INFORMATION GIVEN →
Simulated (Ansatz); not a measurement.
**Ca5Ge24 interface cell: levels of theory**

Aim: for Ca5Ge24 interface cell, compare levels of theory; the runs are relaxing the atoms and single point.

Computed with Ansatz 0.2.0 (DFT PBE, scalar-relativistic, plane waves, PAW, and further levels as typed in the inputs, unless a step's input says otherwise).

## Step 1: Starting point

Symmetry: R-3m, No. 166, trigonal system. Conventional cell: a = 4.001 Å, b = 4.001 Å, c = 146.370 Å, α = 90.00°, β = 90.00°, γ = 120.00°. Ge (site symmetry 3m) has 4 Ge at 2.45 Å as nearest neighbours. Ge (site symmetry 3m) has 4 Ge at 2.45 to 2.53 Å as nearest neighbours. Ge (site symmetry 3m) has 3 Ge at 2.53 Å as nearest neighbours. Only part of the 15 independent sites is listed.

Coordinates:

WORK INSTRUCTION → Please print each entry once more, exactly as it reads.

PROBLEM SOLUTION →
Simulated (Ansatz); not a measurement.
**Ca5Ge24 interface cell: levels of theory**

Aim: for Ca5Ge24 interface cell, compare levels of theory; the runs are relaxing the atoms and single point.

Computed with Ansatz 0.2.0 (DFT PBE, scalar-relativistic, plane waves, PAW, and further levels as typed in the inputs, unless a step's input says otherwise).

## Step 1: Starting point

Symmetry: R-3m, No. 166, trigonal system. Conventional cell: a = 4.001 Å, b = 4.001 Å, c = 146.370 Å, α = 90.00°, β = 90.00°, γ = 120.00°. Ge (site symmetry 3m) has 4 Ge at 2.45 Å as nearest neighbours. Ge (site symmetry 3m) has 4 Ge at 2.45 to 2.53 Å as nearest neighbours. Ge (site symmetry 3m) has 3 Ge at 2.53 Å as nearest neighbours. Only part of the 15 independent sites is listed.

Coordinates:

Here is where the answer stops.